Required action → Please repeat, from the entries that follow, the lines from the one containing "VASP | Ansatz |" through the one containing "Solution. gap on" exactly, adding nothing.

Input data →
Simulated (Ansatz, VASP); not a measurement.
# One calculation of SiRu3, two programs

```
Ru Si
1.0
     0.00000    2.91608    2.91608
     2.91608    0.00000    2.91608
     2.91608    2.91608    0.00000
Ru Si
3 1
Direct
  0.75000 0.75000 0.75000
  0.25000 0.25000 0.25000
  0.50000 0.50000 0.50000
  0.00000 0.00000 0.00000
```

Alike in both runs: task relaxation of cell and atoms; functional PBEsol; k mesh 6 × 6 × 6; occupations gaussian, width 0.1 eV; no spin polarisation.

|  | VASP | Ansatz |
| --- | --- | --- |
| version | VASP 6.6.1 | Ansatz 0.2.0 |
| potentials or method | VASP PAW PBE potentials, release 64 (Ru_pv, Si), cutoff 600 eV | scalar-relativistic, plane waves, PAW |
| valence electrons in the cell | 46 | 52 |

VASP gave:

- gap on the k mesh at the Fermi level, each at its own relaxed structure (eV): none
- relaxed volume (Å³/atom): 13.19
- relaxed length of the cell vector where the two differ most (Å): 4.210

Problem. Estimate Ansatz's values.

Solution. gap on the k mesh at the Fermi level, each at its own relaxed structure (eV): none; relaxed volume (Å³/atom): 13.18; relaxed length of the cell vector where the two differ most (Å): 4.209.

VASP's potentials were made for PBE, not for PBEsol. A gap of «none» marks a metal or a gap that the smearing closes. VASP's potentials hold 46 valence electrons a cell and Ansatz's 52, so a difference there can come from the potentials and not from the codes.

Answer space →
|  | VASP | Ansatz |
| --- | --- | --- |
| version | VASP 6.6.1 | Ansatz 0.2.0 |
| potentials or method | VASP PAW PBE potentials, release 64 (Ru_pv, Si), cutoff 600 eV | scalar-relativistic, plane waves, PAW |
| valence electrons in the cell | 46 | 52 |

VASP gave:

- gap on the k mesh at the Fermi level, each at its own relaxed structure (eV): none
- relaxed volume (Å³/atom): 13.19
- relaxed length of the cell vector where the two differ most (Å): 4.210

Problem. Estimate Ansatz's values.

Solution. gap on the k mesh at the Fermi level, each at its own relaxed structure (eV): none; relaxed volume (Å³/atom): 13.18; relaxed length of the cell vector where the two differ most (Å): 4.209.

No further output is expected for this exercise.